Start of Data excerpts

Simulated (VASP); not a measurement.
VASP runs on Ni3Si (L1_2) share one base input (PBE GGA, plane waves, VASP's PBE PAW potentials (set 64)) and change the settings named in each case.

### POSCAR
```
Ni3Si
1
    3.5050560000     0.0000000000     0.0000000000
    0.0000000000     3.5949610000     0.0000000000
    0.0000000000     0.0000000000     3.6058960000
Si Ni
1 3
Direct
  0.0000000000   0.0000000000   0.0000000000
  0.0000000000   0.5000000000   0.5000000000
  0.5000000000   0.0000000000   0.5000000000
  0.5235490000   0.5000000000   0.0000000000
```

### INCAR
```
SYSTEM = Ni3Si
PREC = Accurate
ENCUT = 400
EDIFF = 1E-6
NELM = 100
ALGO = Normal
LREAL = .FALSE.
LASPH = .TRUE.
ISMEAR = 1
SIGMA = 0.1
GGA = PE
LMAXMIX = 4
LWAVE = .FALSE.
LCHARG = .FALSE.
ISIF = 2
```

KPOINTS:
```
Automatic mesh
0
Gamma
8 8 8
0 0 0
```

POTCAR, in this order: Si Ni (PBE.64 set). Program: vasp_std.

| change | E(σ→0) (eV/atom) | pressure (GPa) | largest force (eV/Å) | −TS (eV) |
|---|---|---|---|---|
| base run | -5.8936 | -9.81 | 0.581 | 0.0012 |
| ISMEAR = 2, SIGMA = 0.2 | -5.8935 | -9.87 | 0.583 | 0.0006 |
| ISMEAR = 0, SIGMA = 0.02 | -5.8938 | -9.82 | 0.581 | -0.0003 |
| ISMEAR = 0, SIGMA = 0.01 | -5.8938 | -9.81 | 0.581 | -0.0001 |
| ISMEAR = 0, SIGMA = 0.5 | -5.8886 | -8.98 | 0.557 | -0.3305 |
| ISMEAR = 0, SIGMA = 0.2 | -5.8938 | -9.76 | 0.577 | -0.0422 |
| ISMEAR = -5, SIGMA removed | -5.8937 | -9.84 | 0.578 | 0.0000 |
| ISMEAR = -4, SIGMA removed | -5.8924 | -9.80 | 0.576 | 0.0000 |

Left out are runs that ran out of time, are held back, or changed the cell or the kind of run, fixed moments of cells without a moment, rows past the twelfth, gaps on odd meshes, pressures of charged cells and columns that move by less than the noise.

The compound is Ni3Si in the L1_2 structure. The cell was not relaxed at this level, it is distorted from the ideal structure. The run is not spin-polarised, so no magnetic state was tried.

End of Data excerpts

> **Task item**
Restate word for word the lines above, beginning at the first one and ending at the line that carries "0.577 | -0.0422 |".

> **Written solution**
Simulated (VASP); not a measurement.
VASP runs on Ni3Si (L1_2) share one base input (PBE GGA, plane waves, VASP's PBE PAW potentials (set 64)) and change the settings named in each case.

### POSCAR
```
Ni3Si
1
    3.5050560000     0.0000000000     0.0000000000
    0.0000000000     3.5949610000     0.0000000000
    0.0000000000     0.0000000000     3.6058960000
Si Ni
1 3
Direct
  0.0000000000   0.0000000000   0.0000000000
  0.0000000000   0.5000000000   0.5000000000
  0.5000000000   0.0000000000   0.5000000000
  0.5235490000   0.5000000000   0.0000000000
```

### INCAR
```
SYSTEM = Ni3Si
PREC = Accurate
ENCUT = 400
EDIFF = 1E-6
NELM = 100
ALGO = Normal
LREAL = .FALSE.
LASPH = .TRUE.
ISMEAR = 1
SIGMA = 0.1
GGA = PE
LMAXMIX = 4
LWAVE = .FALSE.
LCHARG = .FALSE.
ISIF = 2
```

KPOINTS:
```
Automatic mesh
0
Gamma
8 8 8
0 0 0
```

POTCAR, in this order: Si Ni (PBE.64 set). Program: vasp_std.

| change | E(σ→0) (eV/atom) | pressure (GPa) | largest force (eV/Å) | −TS (eV) |
|---|---|---|---|---|
| base run | -5.8936 | -9.81 | 0.581 | 0.0012 |
| ISMEAR = 2, SIGMA = 0.2 | -5.8935 | -9.87 | 0.583 | 0.0006 |
| ISMEAR = 0, SIGMA = 0.02 | -5.8938 | -9.82 | 0.581 | -0.0003 |
| ISMEAR = 0, SIGMA = 0.01 | -5.8938 | -9.81 | 0.581 | -0.0001 |
| ISMEAR = 0, SIGMA = 0.5 | -5.8886 | -8.98 | 0.557 | -0.3305 |
| ISMEAR = 0, SIGMA = 0.2 | -5.8938 | -9.76 | 0.577 | -0.0422 |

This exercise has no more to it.